→ **Dataset entries**:

········

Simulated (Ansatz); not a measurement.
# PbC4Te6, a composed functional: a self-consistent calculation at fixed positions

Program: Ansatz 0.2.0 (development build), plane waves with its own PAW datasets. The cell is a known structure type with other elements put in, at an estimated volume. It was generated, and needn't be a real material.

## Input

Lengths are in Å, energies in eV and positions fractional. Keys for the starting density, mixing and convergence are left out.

········

→ **Work order**: Please give back all of the data exactly as it appears.

→ **Reply**:
Simulated (Ansatz); not a measurement.
# PbC4Te6, a composed functional: a self-consistent calculation at fixed positions

Program: Ansatz 0.2.0 (development build), plane waves with its own PAW datasets. The cell is a known structure type with other elements put in, at an estimated volume. It was generated, and needn't be a real material.

## Input

Lengths are in Å, energies in eV and positions fractional. Keys for the starting density, mixing and convergence are left out.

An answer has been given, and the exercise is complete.